::: RECORDED INFORMATION :::
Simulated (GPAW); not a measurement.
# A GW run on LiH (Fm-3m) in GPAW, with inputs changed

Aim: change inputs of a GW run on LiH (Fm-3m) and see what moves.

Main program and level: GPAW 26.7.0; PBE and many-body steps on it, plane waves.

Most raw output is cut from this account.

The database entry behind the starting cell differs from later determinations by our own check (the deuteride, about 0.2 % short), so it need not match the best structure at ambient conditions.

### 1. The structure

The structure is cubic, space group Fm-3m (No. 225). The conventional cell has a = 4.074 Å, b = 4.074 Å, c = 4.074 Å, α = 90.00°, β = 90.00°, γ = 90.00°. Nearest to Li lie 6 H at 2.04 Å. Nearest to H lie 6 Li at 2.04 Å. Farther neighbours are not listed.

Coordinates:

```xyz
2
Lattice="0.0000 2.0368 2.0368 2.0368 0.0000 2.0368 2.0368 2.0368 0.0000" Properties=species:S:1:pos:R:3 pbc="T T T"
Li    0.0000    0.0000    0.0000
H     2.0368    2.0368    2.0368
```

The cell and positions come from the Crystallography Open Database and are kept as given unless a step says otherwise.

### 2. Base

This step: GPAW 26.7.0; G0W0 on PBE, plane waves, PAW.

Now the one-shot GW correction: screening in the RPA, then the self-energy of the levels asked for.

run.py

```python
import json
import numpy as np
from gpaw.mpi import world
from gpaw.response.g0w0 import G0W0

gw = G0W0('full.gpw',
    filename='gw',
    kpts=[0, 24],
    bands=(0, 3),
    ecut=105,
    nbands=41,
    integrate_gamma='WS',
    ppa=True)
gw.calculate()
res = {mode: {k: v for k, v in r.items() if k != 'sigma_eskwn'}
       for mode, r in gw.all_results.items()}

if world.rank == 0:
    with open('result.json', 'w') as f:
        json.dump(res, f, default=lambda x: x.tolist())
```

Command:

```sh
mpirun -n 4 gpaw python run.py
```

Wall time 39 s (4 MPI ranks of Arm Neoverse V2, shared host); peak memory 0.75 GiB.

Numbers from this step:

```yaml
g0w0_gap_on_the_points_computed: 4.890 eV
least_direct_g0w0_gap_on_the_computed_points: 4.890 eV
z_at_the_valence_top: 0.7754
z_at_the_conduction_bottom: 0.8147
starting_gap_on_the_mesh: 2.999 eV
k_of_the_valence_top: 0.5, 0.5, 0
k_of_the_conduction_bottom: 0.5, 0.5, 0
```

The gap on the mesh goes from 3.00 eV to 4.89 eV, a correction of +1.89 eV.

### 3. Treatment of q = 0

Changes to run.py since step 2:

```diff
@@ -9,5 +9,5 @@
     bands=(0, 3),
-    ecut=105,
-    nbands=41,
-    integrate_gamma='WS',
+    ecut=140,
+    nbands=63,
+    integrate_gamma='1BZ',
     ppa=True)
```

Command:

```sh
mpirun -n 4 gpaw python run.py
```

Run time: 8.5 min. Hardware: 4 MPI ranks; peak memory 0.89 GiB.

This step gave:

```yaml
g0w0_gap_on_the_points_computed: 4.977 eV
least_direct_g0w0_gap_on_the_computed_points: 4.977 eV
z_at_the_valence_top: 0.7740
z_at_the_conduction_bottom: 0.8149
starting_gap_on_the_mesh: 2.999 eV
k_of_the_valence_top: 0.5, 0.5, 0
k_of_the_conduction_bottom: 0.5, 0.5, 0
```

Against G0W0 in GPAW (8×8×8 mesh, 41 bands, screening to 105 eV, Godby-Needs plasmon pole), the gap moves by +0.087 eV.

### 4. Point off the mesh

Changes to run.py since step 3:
:::

[WORK ORDER]
Set down precisely the lines above between the line holding "Aim: change inputs" and the line holding "The cell and", inclusive, and nothing beyond them.

[EXERCISE OUTPUT]
Aim: change inputs of a GW run on LiH (Fm-3m) and see what moves.

Main program and level: GPAW 26.7.0; PBE and many-body steps on it, plane waves.

Most raw output is cut from this account.

The database entry behind the starting cell differs from later determinations by our own check (the deuteride, about 0.2 % short), so it need not match the best structure at ambient conditions.

### 1. The structure

The structure is cubic, space group Fm-3m (No. 225). The conventional cell has a = 4.074 Å, b = 4.074 Å, c = 4.074 Å, α = 90.00°, β = 90.00°, γ = 90.00°. Nearest to Li lie 6 H at 2.04 Å. Nearest to H lie 6 Li at 2.04 Å. Farther neighbours are not listed.

Coordinates:

```xyz
2
Lattice="0.0000 2.0368 2.0368 2.0368 0.0000 2.0368 2.0368 2.0368 0.0000" Properties=species:S:1:pos:R:3 pbc="T T T"
Li    0.0000    0.0000    0.0000
H     2.0368    2.0368    2.0368
```

The cell and positions come from the Crystallography Open Database and are kept as given unless a step says otherwise.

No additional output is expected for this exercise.